= Task item =
Transcribe the entire listing faithfully; every line must match the original.

Content starts

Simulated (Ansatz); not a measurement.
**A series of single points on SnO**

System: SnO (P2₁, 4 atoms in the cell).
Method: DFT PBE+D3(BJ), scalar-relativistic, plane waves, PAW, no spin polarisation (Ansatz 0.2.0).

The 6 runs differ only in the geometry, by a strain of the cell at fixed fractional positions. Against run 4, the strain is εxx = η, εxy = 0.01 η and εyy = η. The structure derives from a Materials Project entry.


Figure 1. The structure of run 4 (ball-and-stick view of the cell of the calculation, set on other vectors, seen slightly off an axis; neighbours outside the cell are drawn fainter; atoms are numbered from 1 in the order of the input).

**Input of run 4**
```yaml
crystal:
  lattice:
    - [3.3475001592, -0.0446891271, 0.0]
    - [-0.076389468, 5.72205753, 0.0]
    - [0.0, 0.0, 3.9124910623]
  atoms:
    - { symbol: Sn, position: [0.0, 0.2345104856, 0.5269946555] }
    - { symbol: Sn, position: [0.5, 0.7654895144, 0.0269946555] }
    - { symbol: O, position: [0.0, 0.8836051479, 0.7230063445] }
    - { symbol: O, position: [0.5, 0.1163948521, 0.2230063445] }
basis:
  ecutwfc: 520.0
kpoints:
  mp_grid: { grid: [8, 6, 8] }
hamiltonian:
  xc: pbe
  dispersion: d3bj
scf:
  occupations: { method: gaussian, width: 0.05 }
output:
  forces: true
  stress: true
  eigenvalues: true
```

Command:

Content ends

= Response area =
Simulated (Ansatz); not a measurement.
**A series of single points on SnO**

System: SnO (P2₁, 4 atoms in the cell).
Method: DFT PBE+D3(BJ), scalar-relativistic, plane waves, PAW, no spin polarisation (Ansatz 0.2.0).

The 6 runs differ only in the geometry, by a strain of the cell at fixed fractional positions. Against run 4, the strain is εxx = η, εxy = 0.01 η and εyy = η. The structure derives from a Materials Project entry.


Figure 1. The structure of run 4 (ball-and-stick view of the cell of the calculation, set on other vectors, seen slightly off an axis; neighbours outside the cell are drawn fainter; atoms are numbered from 1 in the order of the input).

**Input of run 4**
```yaml
crystal:
  lattice:
    - [3.3475001592, -0.0446891271, 0.0]
    - [-0.076389468, 5.72205753, 0.0]
    - [0.0, 0.0, 3.9124910623]
  atoms:
    - { symbol: Sn, position: [0.0, 0.2345104856, 0.5269946555] }
    - { symbol: Sn, position: [0.5, 0.7654895144, 0.0269946555] }
    - { symbol: O, position: [0.0, 0.8836051479, 0.7230063445] }
    - { symbol: O, position: [0.5, 0.1163948521, 0.2230063445] }
basis:
  ecutwfc: 520.0
kpoints:
  mp_grid: { grid: [8, 6, 8] }
hamiltonian:
  xc: pbe
  dispersion: d3bj
scf:
  occupations: { method: gaussian, width: 0.05 }
output:
  forces: true
  stress: true
  eigenvalues: true
```

Command:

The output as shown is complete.